Records supplied:
+++

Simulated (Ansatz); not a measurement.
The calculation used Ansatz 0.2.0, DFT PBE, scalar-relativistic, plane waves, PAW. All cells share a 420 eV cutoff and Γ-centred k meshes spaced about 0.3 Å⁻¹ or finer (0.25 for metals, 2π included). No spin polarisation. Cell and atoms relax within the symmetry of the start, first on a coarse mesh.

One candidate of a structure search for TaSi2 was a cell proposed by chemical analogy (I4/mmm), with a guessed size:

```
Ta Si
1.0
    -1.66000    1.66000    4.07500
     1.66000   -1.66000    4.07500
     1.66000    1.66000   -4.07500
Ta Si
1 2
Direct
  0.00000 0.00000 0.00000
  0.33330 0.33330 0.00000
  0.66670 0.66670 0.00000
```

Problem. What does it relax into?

+++

Activity: Using the material above, quote the first line and each line after it, stopping at and including the line that holds "The calculation used".

Exercise solution:
Simulated (Ansatz); not a measurement.
The calculation used Ansatz 0.2.0, DFT PBE, scalar-relativistic, plane waves, PAW. All cells share a 420 eV cutoff and Γ-centred k meshes spaced about 0.3 Å⁻¹ or finer (0.25 for metals, 2π included). No spin polarisation. Cell and atoms relax within the symmetry of the start, first on a coarse mesh.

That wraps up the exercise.